------------------------------------------------------------

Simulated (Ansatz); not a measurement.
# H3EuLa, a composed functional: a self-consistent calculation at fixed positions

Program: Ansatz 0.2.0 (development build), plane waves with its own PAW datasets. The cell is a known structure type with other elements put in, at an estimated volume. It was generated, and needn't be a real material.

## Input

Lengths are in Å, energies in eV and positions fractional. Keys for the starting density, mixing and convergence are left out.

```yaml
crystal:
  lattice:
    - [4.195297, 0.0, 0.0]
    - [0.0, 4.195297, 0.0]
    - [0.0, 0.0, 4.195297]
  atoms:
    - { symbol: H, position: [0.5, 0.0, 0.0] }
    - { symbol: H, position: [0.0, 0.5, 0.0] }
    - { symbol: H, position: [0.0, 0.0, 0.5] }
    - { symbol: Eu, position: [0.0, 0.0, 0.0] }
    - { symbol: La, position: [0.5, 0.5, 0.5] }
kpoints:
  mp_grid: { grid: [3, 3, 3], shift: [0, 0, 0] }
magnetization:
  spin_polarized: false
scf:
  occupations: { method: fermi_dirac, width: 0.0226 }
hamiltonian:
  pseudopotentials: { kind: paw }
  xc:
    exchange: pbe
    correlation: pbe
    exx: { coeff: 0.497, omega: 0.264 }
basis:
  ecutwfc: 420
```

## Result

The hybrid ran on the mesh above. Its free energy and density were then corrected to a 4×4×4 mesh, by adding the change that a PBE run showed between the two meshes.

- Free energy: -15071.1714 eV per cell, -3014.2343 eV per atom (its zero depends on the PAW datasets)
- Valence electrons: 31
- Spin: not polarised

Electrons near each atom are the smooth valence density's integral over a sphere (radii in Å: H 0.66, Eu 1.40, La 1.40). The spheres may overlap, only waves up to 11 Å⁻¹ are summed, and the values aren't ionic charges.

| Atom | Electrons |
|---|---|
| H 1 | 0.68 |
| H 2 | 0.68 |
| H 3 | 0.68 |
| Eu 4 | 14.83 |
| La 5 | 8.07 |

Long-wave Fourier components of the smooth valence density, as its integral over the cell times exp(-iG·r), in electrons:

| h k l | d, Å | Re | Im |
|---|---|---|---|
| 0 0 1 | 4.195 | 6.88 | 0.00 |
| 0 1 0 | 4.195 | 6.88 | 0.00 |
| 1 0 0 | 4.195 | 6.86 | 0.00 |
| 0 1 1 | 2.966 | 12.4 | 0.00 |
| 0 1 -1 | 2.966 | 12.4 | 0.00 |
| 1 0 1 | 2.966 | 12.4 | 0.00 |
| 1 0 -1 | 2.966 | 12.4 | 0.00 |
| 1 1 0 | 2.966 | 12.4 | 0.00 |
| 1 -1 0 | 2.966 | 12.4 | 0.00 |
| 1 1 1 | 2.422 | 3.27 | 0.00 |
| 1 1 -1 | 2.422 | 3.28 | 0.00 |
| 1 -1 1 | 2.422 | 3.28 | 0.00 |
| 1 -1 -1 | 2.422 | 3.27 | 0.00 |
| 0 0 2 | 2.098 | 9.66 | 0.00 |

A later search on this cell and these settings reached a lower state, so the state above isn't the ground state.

------------------------------------------------------------

WORK TASK: From the first line of the data above through the line containing "0 | 4.195 | 6.88 | 0.00 |", set each line down again exactly; include both ends and omit everything else.

ANSWER BOX:
Simulated (Ansatz); not a measurement.
# H3EuLa, a composed functional: a self-consistent calculation at fixed positions

Program: Ansatz 0.2.0 (development build), plane waves with its own PAW datasets. The cell is a known structure type with other elements put in, at an estimated volume. It was generated, and needn't be a real material.

## Input

Lengths are in Å, energies in eV and positions fractional. Keys for the starting density, mixing and convergence are left out.

```yaml
crystal:
  lattice:
    - [4.195297, 0.0, 0.0]
    - [0.0, 4.195297, 0.0]
    - [0.0, 0.0, 4.195297]
  atoms:
    - { symbol: H, position: [0.5, 0.0, 0.0] }
    - { symbol: H, position: [0.0, 0.5, 0.0] }
    - { symbol: H, position: [0.0, 0.0, 0.5] }
    - { symbol: Eu, position: [0.0, 0.0, 0.0] }
    - { symbol: La, position: [0.5, 0.5, 0.5] }
kpoints:
  mp_grid: { grid: [3, 3, 3], shift: [0, 0, 0] }
magnetization:
  spin_polarized: false
scf:
  occupations: { method: fermi_dirac, width: 0.0226 }
hamiltonian:
  pseudopotentials: { kind: paw }
  xc:
    exchange: pbe
    correlation: pbe
    exx: { coeff: 0.497, omega: 0.264 }
basis:
  ecutwfc: 420
```

## Result

The hybrid ran on the mesh above. Its free energy and density were then corrected to a 4×4×4 mesh, by adding the change that a PBE run showed between the two meshes.

- Free energy: -15071.1714 eV per cell, -3014.2343 eV per atom (its zero depends on the PAW datasets)
- Valence electrons: 31
- Spin: not polarised

Electrons near each atom are the smooth valence density's integral over a sphere (radii in Å: H 0.66, Eu 1.40, La 1.40). The spheres may overlap, only waves up to 11 Å⁻¹ are summed, and the values aren't ionic charges.

| Atom | Electrons |
|---|---|
| H 1 | 0.68 |
| H 2 | 0.68 |
| H 3 | 0.68 |
| Eu 4 | 14.83 |
| La 5 | 8.07 |

Long-wave Fourier components of the smooth valence density, as its integral over the cell times exp(-iG·r), in electrons:

| h k l | d, Å | Re | Im |
|---|---|---|---|
| 0 0 1 | 4.195 | 6.88 | 0.00 |
| 0 1 0 | 4.195 | 6.88 | 0.00 |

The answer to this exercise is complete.